┏━━

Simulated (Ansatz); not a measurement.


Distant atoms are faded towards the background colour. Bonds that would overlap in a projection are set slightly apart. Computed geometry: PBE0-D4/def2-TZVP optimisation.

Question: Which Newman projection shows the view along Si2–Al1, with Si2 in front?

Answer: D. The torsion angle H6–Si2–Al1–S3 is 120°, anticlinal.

┗━━

- Task item -
All of the entries need to be given again, word for word.

- Exercise solution -
Simulated (Ansatz); not a measurement.


Distant atoms are faded towards the background colour. Bonds that would overlap in a projection are set slightly apart. Computed geometry: PBE0-D4/def2-TZVP optimisation.

Question: Which Newman projection shows the view along Si2–Al1, with Si2 in front?

Answer: D. The torsion angle H6–Si2–Al1–S3 is 120°, anticlinal.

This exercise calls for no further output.